[[ Record excerpts open ]]
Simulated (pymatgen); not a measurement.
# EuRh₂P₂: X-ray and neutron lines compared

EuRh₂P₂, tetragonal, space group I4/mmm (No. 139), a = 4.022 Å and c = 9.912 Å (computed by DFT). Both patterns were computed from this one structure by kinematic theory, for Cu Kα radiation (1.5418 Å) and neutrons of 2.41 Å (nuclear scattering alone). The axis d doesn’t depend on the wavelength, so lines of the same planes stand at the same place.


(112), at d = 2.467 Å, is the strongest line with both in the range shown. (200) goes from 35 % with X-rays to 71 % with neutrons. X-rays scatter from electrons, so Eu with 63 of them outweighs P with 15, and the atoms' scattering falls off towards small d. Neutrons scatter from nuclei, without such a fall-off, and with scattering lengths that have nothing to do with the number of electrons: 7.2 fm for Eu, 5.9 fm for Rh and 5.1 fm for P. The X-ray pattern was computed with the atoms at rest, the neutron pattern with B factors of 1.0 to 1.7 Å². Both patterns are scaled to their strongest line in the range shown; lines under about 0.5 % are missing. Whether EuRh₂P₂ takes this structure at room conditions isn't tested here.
[[ Record excerpts closed ]]

_Exercise_: From the records above, print only the lines between the one holding "# EuRh₂P₂: X-ray and neutron lines compared" and the one holding "EuRh₂P₂, tetragonal, space", inclusive, exactly as they stand.

_Written reply_:
# EuRh₂P₂: X-ray and neutron lines compared

EuRh₂P₂, tetragonal, space group I4/mmm (No. 139), a = 4.022 Å and c = 9.912 Å (computed by DFT). Both patterns were computed from this one structure by kinematic theory, for Cu Kα radiation (1.5418 Å) and neutrons of 2.41 Å (nuclear scattering alone). The axis d doesn’t depend on the wavelength, so lines of the same planes stand at the same place.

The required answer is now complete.